# Entries shown:
----------------------------------------

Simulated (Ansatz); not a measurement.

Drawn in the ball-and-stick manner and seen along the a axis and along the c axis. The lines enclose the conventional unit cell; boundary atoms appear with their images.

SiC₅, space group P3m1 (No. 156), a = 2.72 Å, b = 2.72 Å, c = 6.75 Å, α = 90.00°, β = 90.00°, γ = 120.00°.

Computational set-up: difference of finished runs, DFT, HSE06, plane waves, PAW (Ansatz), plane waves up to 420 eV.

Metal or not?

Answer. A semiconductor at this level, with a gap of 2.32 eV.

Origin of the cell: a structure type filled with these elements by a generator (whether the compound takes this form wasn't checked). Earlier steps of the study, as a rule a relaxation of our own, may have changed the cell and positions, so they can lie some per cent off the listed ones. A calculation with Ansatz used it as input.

----------------------------------------

# Assigned task:
What you give back must match the material exactly, beginning with its first line and ending with the line holding "Answer. A semiconductor".

# Answer area:
Simulated (Ansatz); not a measurement.

Drawn in the ball-and-stick manner and seen along the a axis and along the c axis. The lines enclose the conventional unit cell; boundary atoms appear with their images.

SiC₅, space group P3m1 (No. 156), a = 2.72 Å, b = 2.72 Å, c = 6.75 Å, α = 90.00°, β = 90.00°, γ = 120.00°.

Computational set-up: difference of finished runs, DFT, HSE06, plane waves, PAW (Ansatz), plane waves up to 420 eV.

Metal or not?

Answer. A semiconductor at this level, with a gap of 2.32 eV.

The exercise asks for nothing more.